- Records shown:
☆ ☆ ☆ ☆ ☆ ☆ ☆
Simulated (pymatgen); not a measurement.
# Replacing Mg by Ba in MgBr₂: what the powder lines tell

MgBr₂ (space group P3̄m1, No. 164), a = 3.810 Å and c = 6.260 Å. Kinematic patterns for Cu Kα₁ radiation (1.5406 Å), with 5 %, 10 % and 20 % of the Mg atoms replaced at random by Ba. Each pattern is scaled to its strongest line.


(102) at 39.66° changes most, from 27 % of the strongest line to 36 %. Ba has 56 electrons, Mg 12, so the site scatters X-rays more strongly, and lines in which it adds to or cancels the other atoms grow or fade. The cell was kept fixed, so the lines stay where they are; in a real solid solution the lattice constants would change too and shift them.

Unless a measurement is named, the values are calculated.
☆ ☆ ☆ ☆ ☆ ☆ ☆

- Work instruction:
Output all lines from the beginning of the data up to the line holding "(102) at 39.66°", that line included, exactly as written.

- Your response:
Simulated (pymatgen); not a measurement.
# Replacing Mg by Ba in MgBr₂: what the powder lines tell

MgBr₂ (space group P3̄m1, No. 164), a = 3.810 Å and c = 6.260 Å. Kinematic patterns for Cu Kα₁ radiation (1.5406 Å), with 5 %, 10 % and 20 % of the Mg atoms replaced at random by Ba. Each pattern is scaled to its strongest line.


(102) at 39.66° changes most, from 27 % of the strongest line to 36 %. Ba has 56 electrons, Mg 12, so the site scatters X-rays more strongly, and lines in which it adds to or cancels the other atoms grow or fade. The cell was kept fixed, so the lines stay where they are; in a real solid solution the lattice constants would change too and shift them.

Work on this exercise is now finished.